*Data:*
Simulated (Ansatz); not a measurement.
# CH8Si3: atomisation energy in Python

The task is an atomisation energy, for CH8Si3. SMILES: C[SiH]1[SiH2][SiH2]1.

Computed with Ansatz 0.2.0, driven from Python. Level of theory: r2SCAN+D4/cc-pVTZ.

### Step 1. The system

*Brief:*
Nothing in the records may be left out; reproduce them exactly.

*Your solution:*
Simulated (Ansatz); not a measurement.
# CH8Si3: atomisation energy in Python

The task is an atomisation energy, for CH8Si3. SMILES: C[SiH]1[SiH2][SiH2]1.

Computed with Ansatz 0.2.0, driven from Python. Level of theory: r2SCAN+D4/cc-pVTZ.

### Step 1. The system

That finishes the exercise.